Starting at the top line, return each entry word for word.

╭─ RECORDS SHOWN
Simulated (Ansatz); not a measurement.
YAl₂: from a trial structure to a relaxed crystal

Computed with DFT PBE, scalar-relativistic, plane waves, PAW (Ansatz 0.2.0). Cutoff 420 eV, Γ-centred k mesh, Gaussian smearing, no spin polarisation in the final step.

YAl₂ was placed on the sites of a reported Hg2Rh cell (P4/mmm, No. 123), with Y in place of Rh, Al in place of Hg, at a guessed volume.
╰─

RESPONSE BOX:
Simulated (Ansatz); not a measurement.
YAl₂: from a trial structure to a relaxed crystal

Computed with DFT PBE, scalar-relativistic, plane waves, PAW (Ansatz 0.2.0). Cutoff 420 eV, Γ-centred k mesh, Gaussian smearing, no spin polarisation in the final step.

YAl₂ was placed on the sites of a reported Hg2Rh cell (P4/mmm, No. 123), with Y in place of Rh, Al in place of Hg, at a guessed volume.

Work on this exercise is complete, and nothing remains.